_Activity:_
Please retype all of the data below, word for word.

══ Recorded data
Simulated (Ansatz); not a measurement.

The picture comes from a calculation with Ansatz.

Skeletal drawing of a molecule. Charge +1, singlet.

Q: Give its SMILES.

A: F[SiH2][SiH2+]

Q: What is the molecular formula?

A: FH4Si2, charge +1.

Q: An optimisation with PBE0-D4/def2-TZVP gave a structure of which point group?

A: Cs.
════

_Your response:_
Simulated (Ansatz); not a measurement.

The picture comes from a calculation with Ansatz.

Skeletal drawing of a molecule. Charge +1, singlet.

Q: Give its SMILES.

A: F[SiH2][SiH2+]

Q: What is the molecular formula?

A: FH4Si2, charge +1.

Q: An optimisation with PBE0-D4/def2-TZVP gave a structure of which point group?

A: Cs.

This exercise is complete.